Task item:
Print the whole listing, keeping every line exactly as given.

Stored data:
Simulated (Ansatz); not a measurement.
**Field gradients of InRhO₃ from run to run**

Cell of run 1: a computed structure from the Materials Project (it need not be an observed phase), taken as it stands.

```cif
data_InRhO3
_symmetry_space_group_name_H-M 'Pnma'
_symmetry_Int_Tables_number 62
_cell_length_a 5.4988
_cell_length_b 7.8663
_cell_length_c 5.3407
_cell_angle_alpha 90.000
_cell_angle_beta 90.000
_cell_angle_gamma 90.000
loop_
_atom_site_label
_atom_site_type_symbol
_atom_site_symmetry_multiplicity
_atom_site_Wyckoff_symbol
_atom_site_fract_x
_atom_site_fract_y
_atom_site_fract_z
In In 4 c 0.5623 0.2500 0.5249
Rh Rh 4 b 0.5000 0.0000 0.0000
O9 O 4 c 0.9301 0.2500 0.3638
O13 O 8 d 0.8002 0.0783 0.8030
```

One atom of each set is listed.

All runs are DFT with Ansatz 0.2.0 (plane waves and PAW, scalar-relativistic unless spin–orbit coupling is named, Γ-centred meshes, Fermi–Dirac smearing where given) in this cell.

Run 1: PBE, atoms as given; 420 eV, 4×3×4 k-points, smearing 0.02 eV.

Answer space:
Simulated (Ansatz); not a measurement.
**Field gradients of InRhO₃ from run to run**

Cell of run 1: a computed structure from the Materials Project (it need not be an observed phase), taken as it stands.

```cif
data_InRhO3
_symmetry_space_group_name_H-M 'Pnma'
_symmetry_Int_Tables_number 62
_cell_length_a 5.4988
_cell_length_b 7.8663
_cell_length_c 5.3407
_cell_angle_alpha 90.000
_cell_angle_beta 90.000
_cell_angle_gamma 90.000
loop_
_atom_site_label
_atom_site_type_symbol
_atom_site_symmetry_multiplicity
_atom_site_Wyckoff_symbol
_atom_site_fract_x
_atom_site_fract_y
_atom_site_fract_z
In In 4 c 0.5623 0.2500 0.5249
Rh Rh 4 b 0.5000 0.0000 0.0000
O9 O 4 c 0.9301 0.2500 0.3638
O13 O 8 d 0.8002 0.0783 0.8030
```

One atom of each set is listed.

All runs are DFT with Ansatz 0.2.0 (plane waves and PAW, scalar-relativistic unless spin–orbit coupling is named, Γ-centred meshes, Fermi–Dirac smearing where given) in this cell.

Run 1: PBE, atoms as given; 420 eV, 4×3×4 k-points, smearing 0.02 eV.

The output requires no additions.